• Activity: In your answer, reproduce exactly the lines from the beginning of the listing below through the one containing "Resulting energies as", and only those lines.

——————
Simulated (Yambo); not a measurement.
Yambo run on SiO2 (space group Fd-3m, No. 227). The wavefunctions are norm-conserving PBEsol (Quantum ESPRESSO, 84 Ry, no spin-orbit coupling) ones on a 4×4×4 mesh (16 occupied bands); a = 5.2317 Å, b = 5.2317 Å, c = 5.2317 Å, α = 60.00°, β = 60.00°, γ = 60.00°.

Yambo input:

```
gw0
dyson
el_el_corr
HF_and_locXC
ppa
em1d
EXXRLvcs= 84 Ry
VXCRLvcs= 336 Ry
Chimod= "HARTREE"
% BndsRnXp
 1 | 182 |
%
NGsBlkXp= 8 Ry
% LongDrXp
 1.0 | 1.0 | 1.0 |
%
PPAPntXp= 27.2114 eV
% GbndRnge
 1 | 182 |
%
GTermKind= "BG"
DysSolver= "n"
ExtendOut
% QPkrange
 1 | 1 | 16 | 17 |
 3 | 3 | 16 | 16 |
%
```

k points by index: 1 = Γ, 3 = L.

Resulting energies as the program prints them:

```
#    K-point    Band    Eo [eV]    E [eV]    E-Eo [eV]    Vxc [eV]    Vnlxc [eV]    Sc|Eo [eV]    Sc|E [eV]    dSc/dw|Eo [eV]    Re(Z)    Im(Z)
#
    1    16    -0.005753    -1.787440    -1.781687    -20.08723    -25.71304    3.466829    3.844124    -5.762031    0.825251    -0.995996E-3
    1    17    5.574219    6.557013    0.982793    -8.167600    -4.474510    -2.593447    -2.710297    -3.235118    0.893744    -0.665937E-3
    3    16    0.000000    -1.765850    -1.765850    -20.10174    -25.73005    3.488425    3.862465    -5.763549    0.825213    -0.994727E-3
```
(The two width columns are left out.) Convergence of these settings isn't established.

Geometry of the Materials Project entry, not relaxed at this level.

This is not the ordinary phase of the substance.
——————

• Response:
Simulated (Yambo); not a measurement.
Yambo run on SiO2 (space group Fd-3m, No. 227). The wavefunctions are norm-conserving PBEsol (Quantum ESPRESSO, 84 Ry, no spin-orbit coupling) ones on a 4×4×4 mesh (16 occupied bands); a = 5.2317 Å, b = 5.2317 Å, c = 5.2317 Å, α = 60.00°, β = 60.00°, γ = 60.00°.

Yambo input:

```
gw0
dyson
el_el_corr
HF_and_locXC
ppa
em1d
EXXRLvcs= 84 Ry
VXCRLvcs= 336 Ry
Chimod= "HARTREE"
% BndsRnXp
 1 | 182 |
%
NGsBlkXp= 8 Ry
% LongDrXp
 1.0 | 1.0 | 1.0 |
%
PPAPntXp= 27.2114 eV
% GbndRnge
 1 | 182 |
%
GTermKind= "BG"
DysSolver= "n"
ExtendOut
% QPkrange
 1 | 1 | 16 | 17 |
 3 | 3 | 16 | 16 |
%
```

k points by index: 1 = Γ, 3 = L.

Resulting energies as the program prints them:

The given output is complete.